Return all the entries. Match them word for word.

━━━━━━

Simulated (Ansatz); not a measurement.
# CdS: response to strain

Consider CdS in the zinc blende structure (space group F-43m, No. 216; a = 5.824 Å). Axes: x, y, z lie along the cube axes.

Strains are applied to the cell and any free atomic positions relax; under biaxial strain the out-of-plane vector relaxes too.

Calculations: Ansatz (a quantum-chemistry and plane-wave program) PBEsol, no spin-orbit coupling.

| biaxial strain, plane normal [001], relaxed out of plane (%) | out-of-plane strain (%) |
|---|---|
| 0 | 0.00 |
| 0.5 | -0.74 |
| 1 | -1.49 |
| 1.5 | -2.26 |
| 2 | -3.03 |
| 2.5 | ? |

━━━━━━

▸ TASK SOLUTION:
Simulated (Ansatz); not a measurement.
# CdS: response to strain

Consider CdS in the zinc blende structure (space group F-43m, No. 216; a = 5.824 Å). Axes: x, y, z lie along the cube axes.

Strains are applied to the cell and any free atomic positions relax; under biaxial strain the out-of-plane vector relaxes too.

Calculations: Ansatz (a quantum-chemistry and plane-wave program) PBEsol, no spin-orbit coupling.

| biaxial strain, plane normal [001], relaxed out of plane (%) | out-of-plane strain (%) |
|---|---|
| 0 | 0.00 |
| 0.5 | -0.74 |
| 1 | -1.49 |
| 1.5 | -2.26 |
| 2 | -3.03 |
| 2.5 | ? |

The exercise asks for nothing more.